**Action item:**
Give back, exactly as written, the lines from the beginning of the listing through the one that contains "Relaxed with r²SCAN.".

**Data provided:**
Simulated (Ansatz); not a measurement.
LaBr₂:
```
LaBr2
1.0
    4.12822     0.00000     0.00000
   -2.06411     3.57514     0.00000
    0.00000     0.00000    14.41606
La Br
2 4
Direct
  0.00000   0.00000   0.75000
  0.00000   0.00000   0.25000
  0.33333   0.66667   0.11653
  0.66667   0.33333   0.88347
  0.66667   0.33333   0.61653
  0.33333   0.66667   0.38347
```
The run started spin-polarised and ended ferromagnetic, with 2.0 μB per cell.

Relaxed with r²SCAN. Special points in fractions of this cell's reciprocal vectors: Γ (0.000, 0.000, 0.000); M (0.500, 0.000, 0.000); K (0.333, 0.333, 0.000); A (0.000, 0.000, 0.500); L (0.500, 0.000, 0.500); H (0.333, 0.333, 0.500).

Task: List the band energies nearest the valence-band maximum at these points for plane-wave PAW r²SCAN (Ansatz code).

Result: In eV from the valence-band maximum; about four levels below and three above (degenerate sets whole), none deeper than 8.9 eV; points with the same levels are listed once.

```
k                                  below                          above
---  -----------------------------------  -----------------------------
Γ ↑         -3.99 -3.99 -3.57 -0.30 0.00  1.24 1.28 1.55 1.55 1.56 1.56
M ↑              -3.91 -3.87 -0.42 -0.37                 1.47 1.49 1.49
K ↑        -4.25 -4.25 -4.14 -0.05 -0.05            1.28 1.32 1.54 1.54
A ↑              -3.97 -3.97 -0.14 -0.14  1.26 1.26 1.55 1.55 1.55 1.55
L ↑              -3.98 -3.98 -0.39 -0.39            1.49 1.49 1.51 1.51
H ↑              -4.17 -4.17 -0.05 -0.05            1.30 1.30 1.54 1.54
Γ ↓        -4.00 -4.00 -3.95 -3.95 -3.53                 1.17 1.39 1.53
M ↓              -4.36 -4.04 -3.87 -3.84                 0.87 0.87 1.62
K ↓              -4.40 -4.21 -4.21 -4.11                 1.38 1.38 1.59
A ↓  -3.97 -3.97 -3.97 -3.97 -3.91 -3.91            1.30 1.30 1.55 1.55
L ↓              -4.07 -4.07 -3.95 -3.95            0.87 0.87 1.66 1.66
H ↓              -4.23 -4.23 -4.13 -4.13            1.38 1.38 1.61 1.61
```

**Task response:**
Simulated (Ansatz); not a measurement.
LaBr₂:
```
LaBr2
1.0
    4.12822     0.00000     0.00000
   -2.06411     3.57514     0.00000
    0.00000     0.00000    14.41606
La Br
2 4
Direct
  0.00000   0.00000   0.75000
  0.00000   0.00000   0.25000
  0.33333   0.66667   0.11653
  0.66667   0.33333   0.88347
  0.66667   0.33333   0.61653
  0.33333   0.66667   0.38347
```
The run started spin-polarised and ended ferromagnetic, with 2.0 μB per cell.

Relaxed with r²SCAN. Special points in fractions of this cell's reciprocal vectors: Γ (0.000, 0.000, 0.000); M (0.500, 0.000, 0.000); K (0.333, 0.333, 0.000); A (0.000, 0.000, 0.500); L (0.500, 0.000, 0.500); H (0.333, 0.333, 0.500).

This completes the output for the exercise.